ENTRIES SHOWN:
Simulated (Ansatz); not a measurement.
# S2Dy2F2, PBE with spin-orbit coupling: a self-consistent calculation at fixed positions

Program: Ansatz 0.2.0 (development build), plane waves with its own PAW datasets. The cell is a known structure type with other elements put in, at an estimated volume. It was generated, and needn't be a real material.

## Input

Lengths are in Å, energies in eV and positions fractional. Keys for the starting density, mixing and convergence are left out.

BRIEF: From the first line to the last, reproduce the material word for word.

EXERCISE RESPONSE:
Simulated (Ansatz); not a measurement.
# S2Dy2F2, PBE with spin-orbit coupling: a self-consistent calculation at fixed positions

Program: Ansatz 0.2.0 (development build), plane waves with its own PAW datasets. The cell is a known structure type with other elements put in, at an estimated volume. It was generated, and needn't be a real material.

## Input

Lengths are in Å, energies in eV and positions fractional. Keys for the starting density, mixing and convergence are left out.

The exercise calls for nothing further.